== DATA TO EXAMINE ==
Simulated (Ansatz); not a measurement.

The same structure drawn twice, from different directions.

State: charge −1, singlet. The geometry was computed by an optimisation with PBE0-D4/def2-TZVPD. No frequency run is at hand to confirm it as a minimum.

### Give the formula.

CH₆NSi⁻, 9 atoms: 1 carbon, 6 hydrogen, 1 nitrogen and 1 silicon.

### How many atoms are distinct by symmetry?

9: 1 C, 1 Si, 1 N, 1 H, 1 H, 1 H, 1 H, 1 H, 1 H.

== BRIEF ==
Line by line, repeat the data exactly.

== ANSWER AREA ==
Simulated (Ansatz); not a measurement.

The same structure drawn twice, from different directions.

State: charge −1, singlet. The geometry was computed by an optimisation with PBE0-D4/def2-TZVPD. No frequency run is at hand to confirm it as a minimum.

### Give the formula.

CH₆NSi⁻, 9 atoms: 1 carbon, 6 hydrogen, 1 nitrogen and 1 silicon.

### How many atoms are distinct by symmetry?

9: 1 C, 1 Si, 1 N, 1 H, 1 H, 1 H, 1 H, 1 H, 1 H.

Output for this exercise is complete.